→ ENTRIES PROVIDED
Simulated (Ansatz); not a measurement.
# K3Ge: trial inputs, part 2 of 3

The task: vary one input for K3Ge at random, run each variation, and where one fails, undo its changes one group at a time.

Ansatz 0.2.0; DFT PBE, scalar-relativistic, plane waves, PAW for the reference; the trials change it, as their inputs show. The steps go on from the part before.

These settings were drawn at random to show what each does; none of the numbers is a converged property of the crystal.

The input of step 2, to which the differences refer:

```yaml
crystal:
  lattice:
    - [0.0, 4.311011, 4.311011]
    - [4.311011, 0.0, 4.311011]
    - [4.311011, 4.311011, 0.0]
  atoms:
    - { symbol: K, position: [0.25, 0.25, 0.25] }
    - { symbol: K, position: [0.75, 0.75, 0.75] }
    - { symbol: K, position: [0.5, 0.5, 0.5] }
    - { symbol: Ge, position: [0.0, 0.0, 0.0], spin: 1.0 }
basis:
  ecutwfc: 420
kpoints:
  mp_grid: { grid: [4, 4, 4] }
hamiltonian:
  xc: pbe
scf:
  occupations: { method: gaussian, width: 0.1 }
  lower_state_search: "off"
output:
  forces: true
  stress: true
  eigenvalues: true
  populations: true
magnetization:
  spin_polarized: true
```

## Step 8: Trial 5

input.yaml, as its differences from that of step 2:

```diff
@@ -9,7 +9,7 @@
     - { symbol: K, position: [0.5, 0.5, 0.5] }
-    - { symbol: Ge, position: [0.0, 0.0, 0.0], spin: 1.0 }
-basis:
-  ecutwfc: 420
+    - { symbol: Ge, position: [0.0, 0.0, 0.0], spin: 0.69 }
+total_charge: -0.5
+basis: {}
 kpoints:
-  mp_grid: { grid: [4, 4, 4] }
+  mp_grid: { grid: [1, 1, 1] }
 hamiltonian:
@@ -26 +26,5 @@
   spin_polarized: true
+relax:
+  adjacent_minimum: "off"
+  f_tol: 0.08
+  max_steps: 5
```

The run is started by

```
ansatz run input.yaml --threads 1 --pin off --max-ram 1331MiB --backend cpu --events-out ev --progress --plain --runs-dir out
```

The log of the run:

→ ACTION ITEM
In the answer, give the lines from the first line of the data through the line with "The task: vary", exactly as they appear and with no additions.

→ RESPONSE
Simulated (Ansatz); not a measurement.
# K3Ge: trial inputs, part 2 of 3

The task: vary one input for K3Ge at random, run each variation, and where one fails, undo its changes one group at a time.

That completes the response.